Work instruction - Make an exact copy of the records below. Include every line.

== Segment start ==

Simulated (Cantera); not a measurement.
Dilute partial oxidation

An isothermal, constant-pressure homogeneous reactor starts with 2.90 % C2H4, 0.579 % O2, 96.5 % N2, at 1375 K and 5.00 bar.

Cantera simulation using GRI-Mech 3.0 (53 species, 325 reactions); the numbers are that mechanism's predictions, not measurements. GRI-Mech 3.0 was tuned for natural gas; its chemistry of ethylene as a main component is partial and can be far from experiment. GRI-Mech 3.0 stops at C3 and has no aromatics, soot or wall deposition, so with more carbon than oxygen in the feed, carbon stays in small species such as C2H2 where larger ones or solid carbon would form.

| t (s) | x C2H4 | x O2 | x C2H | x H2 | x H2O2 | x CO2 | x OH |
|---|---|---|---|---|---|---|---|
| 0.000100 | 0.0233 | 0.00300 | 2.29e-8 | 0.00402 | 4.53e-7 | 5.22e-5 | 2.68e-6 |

== Segment end ==

Problem solution -
Simulated (Cantera); not a measurement.
Dilute partial oxidation

An isothermal, constant-pressure homogeneous reactor starts with 2.90 % C2H4, 0.579 % O2, 96.5 % N2, at 1375 K and 5.00 bar.

Cantera simulation using GRI-Mech 3.0 (53 species, 325 reactions); the numbers are that mechanism's predictions, not measurements. GRI-Mech 3.0 was tuned for natural gas; its chemistry of ethylene as a main component is partial and can be far from experiment. GRI-Mech 3.0 stops at C3 and has no aromatics, soot or wall deposition, so with more carbon than oxygen in the feed, carbon stays in small species such as C2H2 where larger ones or solid carbon would form.

| t (s) | x C2H4 | x O2 | x C2H | x H2 | x H2O2 | x CO2 | x OH |
|---|---|---|---|---|---|---|---|
| 0.000100 | 0.0233 | 0.00300 | 2.29e-8 | 0.00402 | 4.53e-7 | 5.22e-5 | 2.68e-6 |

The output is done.